Required action: Every entry in the listing below has to be transcribed exactly.

- Opening Delimiter -

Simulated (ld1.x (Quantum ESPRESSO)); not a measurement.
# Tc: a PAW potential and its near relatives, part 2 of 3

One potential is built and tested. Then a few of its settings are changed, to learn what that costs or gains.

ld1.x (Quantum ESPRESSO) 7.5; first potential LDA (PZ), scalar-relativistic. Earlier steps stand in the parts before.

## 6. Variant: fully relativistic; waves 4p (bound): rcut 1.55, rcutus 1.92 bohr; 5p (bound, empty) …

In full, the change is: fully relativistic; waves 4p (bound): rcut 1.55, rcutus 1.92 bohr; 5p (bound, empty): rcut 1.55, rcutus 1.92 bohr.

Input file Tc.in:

- Closing Delimiter -

Response area:
Simulated (ld1.x (Quantum ESPRESSO)); not a measurement.
# Tc: a PAW potential and its near relatives, part 2 of 3

One potential is built and tested. Then a few of its settings are changed, to learn what that costs or gains.

ld1.x (Quantum ESPRESSO) 7.5; first potential LDA (PZ), scalar-relativistic. Earlier steps stand in the parts before.

## 6. Variant: fully relativistic; waves 4p (bound): rcut 1.55, rcutus 1.92 bohr; 5p (bound, empty) …

In full, the change is: fully relativistic; waves 4p (bound): rcut 1.55, rcutus 1.92 bohr; 5p (bound, empty): rcut 1.55, rcutus 1.92 bohr.

Input file Tc.in:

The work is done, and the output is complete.